WORK ITEM: Copy the entries exactly, through the "# B6V4, a composed" line.

DATA TO EXAMINE:
------------------------------------

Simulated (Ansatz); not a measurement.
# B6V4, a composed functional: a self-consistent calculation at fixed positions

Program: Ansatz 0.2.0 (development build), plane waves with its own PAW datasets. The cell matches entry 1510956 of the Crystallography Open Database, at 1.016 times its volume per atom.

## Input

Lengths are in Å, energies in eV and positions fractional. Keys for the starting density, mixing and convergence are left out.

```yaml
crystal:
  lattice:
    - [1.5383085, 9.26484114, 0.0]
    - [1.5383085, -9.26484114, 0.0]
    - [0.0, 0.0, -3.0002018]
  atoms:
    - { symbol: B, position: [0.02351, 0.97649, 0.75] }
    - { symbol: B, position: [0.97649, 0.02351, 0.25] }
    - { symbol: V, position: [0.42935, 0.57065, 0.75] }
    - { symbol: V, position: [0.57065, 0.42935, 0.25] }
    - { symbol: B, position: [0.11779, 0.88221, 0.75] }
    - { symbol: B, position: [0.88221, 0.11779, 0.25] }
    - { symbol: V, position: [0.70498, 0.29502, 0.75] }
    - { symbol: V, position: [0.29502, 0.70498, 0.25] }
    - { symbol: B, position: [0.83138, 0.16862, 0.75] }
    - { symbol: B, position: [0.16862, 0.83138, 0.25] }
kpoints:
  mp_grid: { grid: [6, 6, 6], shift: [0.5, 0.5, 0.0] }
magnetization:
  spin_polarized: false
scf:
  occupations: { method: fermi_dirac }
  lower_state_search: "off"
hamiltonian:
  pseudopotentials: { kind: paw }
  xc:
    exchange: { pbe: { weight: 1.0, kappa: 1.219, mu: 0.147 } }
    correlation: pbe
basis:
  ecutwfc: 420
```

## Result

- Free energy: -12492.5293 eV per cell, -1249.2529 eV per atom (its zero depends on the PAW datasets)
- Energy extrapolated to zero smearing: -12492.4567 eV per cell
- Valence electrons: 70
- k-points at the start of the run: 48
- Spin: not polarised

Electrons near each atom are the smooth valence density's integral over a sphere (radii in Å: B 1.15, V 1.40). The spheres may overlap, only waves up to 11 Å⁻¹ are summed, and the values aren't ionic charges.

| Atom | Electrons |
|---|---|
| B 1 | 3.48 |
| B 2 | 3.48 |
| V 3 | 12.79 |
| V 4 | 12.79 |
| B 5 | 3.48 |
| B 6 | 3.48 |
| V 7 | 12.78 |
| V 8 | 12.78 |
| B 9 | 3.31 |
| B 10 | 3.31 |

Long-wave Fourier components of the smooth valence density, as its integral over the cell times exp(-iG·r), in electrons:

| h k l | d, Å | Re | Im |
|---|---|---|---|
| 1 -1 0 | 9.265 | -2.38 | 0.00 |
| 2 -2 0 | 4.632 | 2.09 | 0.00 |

------------------------------------

ANSWER SECTION:
Simulated (Ansatz); not a measurement.
# B6V4, a composed functional: a self-consistent calculation at fixed positions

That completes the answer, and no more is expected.